* **Given data**:
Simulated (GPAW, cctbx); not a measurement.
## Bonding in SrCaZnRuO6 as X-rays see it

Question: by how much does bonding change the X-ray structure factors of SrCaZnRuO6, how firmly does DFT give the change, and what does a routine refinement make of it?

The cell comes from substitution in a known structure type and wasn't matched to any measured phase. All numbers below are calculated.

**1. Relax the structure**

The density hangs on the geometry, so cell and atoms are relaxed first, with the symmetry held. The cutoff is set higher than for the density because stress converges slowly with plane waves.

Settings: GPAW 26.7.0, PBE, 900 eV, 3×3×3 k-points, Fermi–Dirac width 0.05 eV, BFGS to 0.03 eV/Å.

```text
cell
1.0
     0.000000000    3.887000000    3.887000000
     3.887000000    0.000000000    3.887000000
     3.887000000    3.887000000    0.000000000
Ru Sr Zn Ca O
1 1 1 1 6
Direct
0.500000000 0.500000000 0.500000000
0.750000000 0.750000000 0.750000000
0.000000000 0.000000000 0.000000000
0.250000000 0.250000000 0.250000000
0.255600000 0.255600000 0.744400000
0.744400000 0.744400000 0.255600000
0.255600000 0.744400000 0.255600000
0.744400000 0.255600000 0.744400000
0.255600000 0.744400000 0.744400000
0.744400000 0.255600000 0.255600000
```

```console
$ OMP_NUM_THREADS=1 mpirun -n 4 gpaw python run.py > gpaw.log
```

* **Work order**: Retype only this range exactly: the first line of the data through the line where "The cell comes" appears.

* **Answer box**:
Simulated (GPAW, cctbx); not a measurement.
## Bonding in SrCaZnRuO6 as X-rays see it

Question: by how much does bonding change the X-ray structure factors of SrCaZnRuO6, how firmly does DFT give the change, and what does a routine refinement make of it?

The cell comes from substitution in a known structure type and wasn't matched to any measured phase. All numbers below are calculated.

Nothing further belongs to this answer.